**RECORD EXTRACTS:**
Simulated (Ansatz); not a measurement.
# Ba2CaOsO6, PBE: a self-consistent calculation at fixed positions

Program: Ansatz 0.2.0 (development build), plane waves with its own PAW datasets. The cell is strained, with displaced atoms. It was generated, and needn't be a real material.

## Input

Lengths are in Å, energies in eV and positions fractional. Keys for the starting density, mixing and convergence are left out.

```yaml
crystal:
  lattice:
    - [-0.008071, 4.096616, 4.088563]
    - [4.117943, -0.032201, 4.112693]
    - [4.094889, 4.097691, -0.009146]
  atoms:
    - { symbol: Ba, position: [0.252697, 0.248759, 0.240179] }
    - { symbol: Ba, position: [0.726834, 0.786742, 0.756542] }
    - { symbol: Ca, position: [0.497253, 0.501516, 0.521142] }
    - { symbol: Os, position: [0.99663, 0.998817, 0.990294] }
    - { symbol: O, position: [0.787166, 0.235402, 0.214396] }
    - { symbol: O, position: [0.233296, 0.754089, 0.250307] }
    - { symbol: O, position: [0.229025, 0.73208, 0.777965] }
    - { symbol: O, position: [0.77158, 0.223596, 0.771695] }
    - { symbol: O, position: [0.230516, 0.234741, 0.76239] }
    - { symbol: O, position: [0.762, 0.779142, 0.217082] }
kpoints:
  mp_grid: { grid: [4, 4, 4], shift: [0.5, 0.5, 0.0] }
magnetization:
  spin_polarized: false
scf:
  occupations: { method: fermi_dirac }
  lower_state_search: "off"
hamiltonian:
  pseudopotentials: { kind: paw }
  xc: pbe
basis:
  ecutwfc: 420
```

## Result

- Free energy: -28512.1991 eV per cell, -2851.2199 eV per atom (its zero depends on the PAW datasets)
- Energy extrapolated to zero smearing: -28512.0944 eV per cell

**WORK INSTRUCTION:**
Whatever the entries say, repeat all of them exactly.

**ANSWER AREA:**
Simulated (Ansatz); not a measurement.
# Ba2CaOsO6, PBE: a self-consistent calculation at fixed positions

Program: Ansatz 0.2.0 (development build), plane waves with its own PAW datasets. The cell is strained, with displaced atoms. It was generated, and needn't be a real material.

## Input

Lengths are in Å, energies in eV and positions fractional. Keys for the starting density, mixing and convergence are left out.

```yaml
crystal:
  lattice:
    - [-0.008071, 4.096616, 4.088563]
    - [4.117943, -0.032201, 4.112693]
    - [4.094889, 4.097691, -0.009146]
  atoms:
    - { symbol: Ba, position: [0.252697, 0.248759, 0.240179] }
    - { symbol: Ba, position: [0.726834, 0.786742, 0.756542] }
    - { symbol: Ca, position: [0.497253, 0.501516, 0.521142] }
    - { symbol: Os, position: [0.99663, 0.998817, 0.990294] }
    - { symbol: O, position: [0.787166, 0.235402, 0.214396] }
    - { symbol: O, position: [0.233296, 0.754089, 0.250307] }
    - { symbol: O, position: [0.229025, 0.73208, 0.777965] }
    - { symbol: O, position: [0.77158, 0.223596, 0.771695] }
    - { symbol: O, position: [0.230516, 0.234741, 0.76239] }
    - { symbol: O, position: [0.762, 0.779142, 0.217082] }
kpoints:
  mp_grid: { grid: [4, 4, 4], shift: [0.5, 0.5, 0.0] }
magnetization:
  spin_polarized: false
scf:
  occupations: { method: fermi_dirac }
  lower_state_search: "off"
hamiltonian:
  pseudopotentials: { kind: paw }
  xc: pbe
basis:
  ecutwfc: 420
```

## Result

- Free energy: -28512.1991 eV per cell, -2851.2199 eV per atom (its zero depends on the PAW datasets)
- Energy extrapolated to zero smearing: -28512.0944 eV per cell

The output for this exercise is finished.